*REQUIREMENT*
Start at the first line of the listing below. Write out each line exactly, stopping after the one that contains "The sums over".

*RECORDED DATA*
********************

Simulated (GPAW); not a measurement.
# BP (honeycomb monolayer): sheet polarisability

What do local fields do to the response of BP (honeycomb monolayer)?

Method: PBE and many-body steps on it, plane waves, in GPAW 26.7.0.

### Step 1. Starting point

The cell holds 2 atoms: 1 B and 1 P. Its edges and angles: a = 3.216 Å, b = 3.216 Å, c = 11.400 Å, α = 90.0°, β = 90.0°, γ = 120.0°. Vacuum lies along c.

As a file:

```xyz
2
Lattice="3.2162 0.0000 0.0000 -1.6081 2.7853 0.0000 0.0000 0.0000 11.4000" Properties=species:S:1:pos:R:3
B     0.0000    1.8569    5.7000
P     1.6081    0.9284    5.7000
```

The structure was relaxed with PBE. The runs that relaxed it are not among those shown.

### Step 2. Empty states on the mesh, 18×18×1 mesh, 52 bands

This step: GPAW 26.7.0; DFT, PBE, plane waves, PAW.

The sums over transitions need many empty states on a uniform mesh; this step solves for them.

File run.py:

********************

*TASK SOLUTION*
Simulated (GPAW); not a measurement.
# BP (honeycomb monolayer): sheet polarisability

What do local fields do to the response of BP (honeycomb monolayer)?

Method: PBE and many-body steps on it, plane waves, in GPAW 26.7.0.

### Step 1. Starting point

The cell holds 2 atoms: 1 B and 1 P. Its edges and angles: a = 3.216 Å, b = 3.216 Å, c = 11.400 Å, α = 90.0°, β = 90.0°, γ = 120.0°. Vacuum lies along c.

As a file:

```xyz
2
Lattice="3.2162 0.0000 0.0000 -1.6081 2.7853 0.0000 0.0000 0.0000 11.4000" Properties=species:S:1:pos:R:3
B     0.0000    1.8569    5.7000
P     1.6081    0.9284    5.7000
```

The structure was relaxed with PBE. The runs that relaxed it are not among those shown.

### Step 2. Empty states on the mesh, 18×18×1 mesh, 52 bands

This step: GPAW 26.7.0; DFT, PBE, plane waves, PAW.

The sums over transitions need many empty states on a uniform mesh; this step solves for them.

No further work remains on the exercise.